» **REQUIRED ACTION**: Only the lines below starting at the one containing "- Free energy: -7810.3745" and ending at the one containing "- Spin: not polarised" belong in the answer, each copied exactly.

··· SUPPLIED DATA
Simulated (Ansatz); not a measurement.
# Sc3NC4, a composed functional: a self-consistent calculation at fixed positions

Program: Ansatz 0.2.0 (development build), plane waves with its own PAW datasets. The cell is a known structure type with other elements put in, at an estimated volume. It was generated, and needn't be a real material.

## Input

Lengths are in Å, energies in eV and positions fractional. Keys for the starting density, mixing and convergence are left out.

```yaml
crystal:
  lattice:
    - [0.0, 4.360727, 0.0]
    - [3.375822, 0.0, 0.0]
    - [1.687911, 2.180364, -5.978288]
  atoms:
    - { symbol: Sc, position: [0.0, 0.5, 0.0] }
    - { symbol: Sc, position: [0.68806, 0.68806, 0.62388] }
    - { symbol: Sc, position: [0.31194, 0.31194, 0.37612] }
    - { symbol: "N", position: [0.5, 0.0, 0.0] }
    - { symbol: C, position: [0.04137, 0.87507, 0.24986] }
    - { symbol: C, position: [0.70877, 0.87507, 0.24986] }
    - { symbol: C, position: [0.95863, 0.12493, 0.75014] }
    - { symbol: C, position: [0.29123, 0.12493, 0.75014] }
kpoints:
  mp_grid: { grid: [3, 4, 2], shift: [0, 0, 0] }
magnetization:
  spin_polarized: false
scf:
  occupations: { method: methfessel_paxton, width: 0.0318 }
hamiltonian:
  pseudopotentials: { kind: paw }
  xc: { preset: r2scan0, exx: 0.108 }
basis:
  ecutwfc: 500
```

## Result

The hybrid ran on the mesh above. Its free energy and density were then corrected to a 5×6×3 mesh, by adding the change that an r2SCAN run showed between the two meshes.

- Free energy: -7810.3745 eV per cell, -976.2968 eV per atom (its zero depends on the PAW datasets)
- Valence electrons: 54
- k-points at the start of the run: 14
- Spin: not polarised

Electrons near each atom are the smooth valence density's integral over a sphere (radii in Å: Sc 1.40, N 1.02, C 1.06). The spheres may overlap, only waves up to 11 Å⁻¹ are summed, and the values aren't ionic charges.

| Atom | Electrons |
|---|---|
······

» **WRITTEN REPLY**:
- Free energy: -7810.3745 eV per cell, -976.2968 eV per atom (its zero depends on the PAW datasets)
- Valence electrons: 54
- k-points at the start of the run: 14
- Spin: not polarised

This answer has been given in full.